» **REQUIREMENT**
With the first line as the start and the line containing "at a tilt).*" as the end, write out every line of the records exactly.

+ + + + +

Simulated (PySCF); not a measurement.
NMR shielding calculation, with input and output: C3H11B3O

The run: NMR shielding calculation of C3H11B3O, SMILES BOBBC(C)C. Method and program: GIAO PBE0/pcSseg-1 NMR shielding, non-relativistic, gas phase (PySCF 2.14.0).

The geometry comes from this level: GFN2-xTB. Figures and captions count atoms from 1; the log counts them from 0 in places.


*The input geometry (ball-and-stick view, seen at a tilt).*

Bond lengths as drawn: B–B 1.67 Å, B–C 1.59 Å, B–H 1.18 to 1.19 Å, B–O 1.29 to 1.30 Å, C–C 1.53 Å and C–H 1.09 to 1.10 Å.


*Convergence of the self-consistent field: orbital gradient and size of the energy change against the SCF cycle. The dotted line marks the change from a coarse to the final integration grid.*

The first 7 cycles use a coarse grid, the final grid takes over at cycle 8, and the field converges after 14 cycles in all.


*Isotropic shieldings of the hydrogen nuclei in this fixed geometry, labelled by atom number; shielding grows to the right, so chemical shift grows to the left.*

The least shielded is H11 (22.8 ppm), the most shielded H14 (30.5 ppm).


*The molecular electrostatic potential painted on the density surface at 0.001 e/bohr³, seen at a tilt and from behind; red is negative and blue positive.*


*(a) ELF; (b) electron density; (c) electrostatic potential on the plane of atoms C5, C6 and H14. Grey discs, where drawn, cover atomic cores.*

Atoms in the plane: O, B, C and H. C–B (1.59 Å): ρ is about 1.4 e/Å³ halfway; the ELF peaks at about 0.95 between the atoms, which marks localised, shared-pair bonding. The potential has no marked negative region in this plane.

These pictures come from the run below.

+ + + + +

» **PROBLEM SOLUTION**
Simulated (PySCF); not a measurement.
NMR shielding calculation, with input and output: C3H11B3O

The run: NMR shielding calculation of C3H11B3O, SMILES BOBBC(C)C. Method and program: GIAO PBE0/pcSseg-1 NMR shielding, non-relativistic, gas phase (PySCF 2.14.0).

The geometry comes from this level: GFN2-xTB. Figures and captions count atoms from 1; the log counts them from 0 in places.


*The input geometry (ball-and-stick view, seen at a tilt).*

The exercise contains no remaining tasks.